Required action:
Your answer must be the records below, printed exactly.

Data under study Block Start

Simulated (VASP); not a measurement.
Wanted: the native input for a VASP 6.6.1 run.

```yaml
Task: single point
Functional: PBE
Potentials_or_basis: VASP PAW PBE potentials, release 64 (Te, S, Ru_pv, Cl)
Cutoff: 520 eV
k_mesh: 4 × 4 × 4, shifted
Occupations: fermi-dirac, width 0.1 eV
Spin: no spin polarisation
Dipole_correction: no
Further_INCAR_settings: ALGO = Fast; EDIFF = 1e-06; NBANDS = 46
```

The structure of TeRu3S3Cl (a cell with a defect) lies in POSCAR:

Data under study Block End

Solution:
Simulated (VASP); not a measurement.
Wanted: the native input for a VASP 6.6.1 run.

```yaml
Task: single point
Functional: PBE
Potentials_or_basis: VASP PAW PBE potentials, release 64 (Te, S, Ru_pv, Cl)
Cutoff: 520 eV
k_mesh: 4 × 4 × 4, shifted
Occupations: fermi-dirac, width 0.1 eV
Spin: no spin polarisation
Dipole_correction: no
Further_INCAR_settings: ALGO = Fast; EDIFF = 1e-06; NBANDS = 46
```

The structure of TeRu3S3Cl (a cell with a defect) lies in POSCAR:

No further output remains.